WORK ORDER: Please print only the top portion of the entries below, ending with the line that contains "It takes space", exactly as written.

MATERIAL SUPPLIED:
——

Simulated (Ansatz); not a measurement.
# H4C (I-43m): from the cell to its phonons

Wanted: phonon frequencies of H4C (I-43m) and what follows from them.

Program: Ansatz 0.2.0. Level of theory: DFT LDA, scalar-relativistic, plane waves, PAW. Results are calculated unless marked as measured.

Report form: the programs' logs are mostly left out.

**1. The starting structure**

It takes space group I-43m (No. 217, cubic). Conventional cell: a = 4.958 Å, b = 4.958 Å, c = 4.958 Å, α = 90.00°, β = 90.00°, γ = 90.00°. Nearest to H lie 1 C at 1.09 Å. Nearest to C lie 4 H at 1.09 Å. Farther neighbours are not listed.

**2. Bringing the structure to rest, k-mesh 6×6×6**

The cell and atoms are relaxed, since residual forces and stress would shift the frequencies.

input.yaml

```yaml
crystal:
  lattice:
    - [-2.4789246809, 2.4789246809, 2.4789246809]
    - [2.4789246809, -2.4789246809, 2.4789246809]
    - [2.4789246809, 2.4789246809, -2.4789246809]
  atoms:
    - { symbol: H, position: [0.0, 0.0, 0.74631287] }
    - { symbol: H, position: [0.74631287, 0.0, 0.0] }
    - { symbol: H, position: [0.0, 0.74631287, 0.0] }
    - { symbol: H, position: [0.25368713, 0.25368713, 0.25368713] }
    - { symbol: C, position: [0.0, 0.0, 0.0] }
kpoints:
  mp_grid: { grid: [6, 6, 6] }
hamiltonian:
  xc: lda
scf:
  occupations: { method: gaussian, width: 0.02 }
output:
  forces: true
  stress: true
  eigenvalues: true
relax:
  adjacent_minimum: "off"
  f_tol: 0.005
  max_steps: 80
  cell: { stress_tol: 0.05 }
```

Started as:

——

EXERCISE RESPONSE:
Simulated (Ansatz); not a measurement.
# H4C (I-43m): from the cell to its phonons

Wanted: phonon frequencies of H4C (I-43m) and what follows from them.

Program: Ansatz 0.2.0. Level of theory: DFT LDA, scalar-relativistic, plane waves, PAW. Results are calculated unless marked as measured.

Report form: the programs' logs are mostly left out.

**1. The starting structure**

It takes space group I-43m (No. 217, cubic). Conventional cell: a = 4.958 Å, b = 4.958 Å, c = 4.958 Å, α = 90.00°, β = 90.00°, γ = 90.00°. Nearest to H lie 1 C at 1.09 Å. Nearest to C lie 4 H at 1.09 Å. Farther neighbours are not listed.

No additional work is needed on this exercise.